▶ Supplied material
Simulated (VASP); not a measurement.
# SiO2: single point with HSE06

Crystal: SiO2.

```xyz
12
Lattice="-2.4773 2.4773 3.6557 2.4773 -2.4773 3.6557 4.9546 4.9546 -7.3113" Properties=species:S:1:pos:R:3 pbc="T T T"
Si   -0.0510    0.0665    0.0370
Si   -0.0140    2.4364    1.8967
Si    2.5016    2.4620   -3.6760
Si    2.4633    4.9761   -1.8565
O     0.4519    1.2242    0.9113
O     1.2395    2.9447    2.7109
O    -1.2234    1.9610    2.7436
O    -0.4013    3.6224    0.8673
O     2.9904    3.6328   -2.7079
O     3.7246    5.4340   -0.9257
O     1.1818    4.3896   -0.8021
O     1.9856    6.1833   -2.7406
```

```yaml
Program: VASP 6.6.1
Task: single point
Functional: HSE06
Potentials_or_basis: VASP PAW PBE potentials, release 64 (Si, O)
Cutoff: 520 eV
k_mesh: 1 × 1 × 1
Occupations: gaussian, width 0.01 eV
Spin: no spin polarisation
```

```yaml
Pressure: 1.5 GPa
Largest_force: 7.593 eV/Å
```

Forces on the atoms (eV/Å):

▶ Required action
Give back all the records above exactly as they were written.

▶ Task response
Simulated (VASP); not a measurement.
# SiO2: single point with HSE06

Crystal: SiO2.

```xyz
12
Lattice="-2.4773 2.4773 3.6557 2.4773 -2.4773 3.6557 4.9546 4.9546 -7.3113" Properties=species:S:1:pos:R:3 pbc="T T T"
Si   -0.0510    0.0665    0.0370
Si   -0.0140    2.4364    1.8967
Si    2.5016    2.4620   -3.6760
Si    2.4633    4.9761   -1.8565
O     0.4519    1.2242    0.9113
O     1.2395    2.9447    2.7109
O    -1.2234    1.9610    2.7436
O    -0.4013    3.6224    0.8673
O     2.9904    3.6328   -2.7079
O     3.7246    5.4340   -0.9257
O     1.1818    4.3896   -0.8021
O     1.9856    6.1833   -2.7406
```

```yaml
Program: VASP 6.6.1
Task: single point
Functional: HSE06
Potentials_or_basis: VASP PAW PBE potentials, release 64 (Si, O)
Cutoff: 520 eV
k_mesh: 1 × 1 × 1
Occupations: gaussian, width 0.01 eV
Spin: no spin polarisation
```

```yaml
Pressure: 1.5 GPa
Largest_force: 7.593 eV/Å
```

Forces on the atoms (eV/Å):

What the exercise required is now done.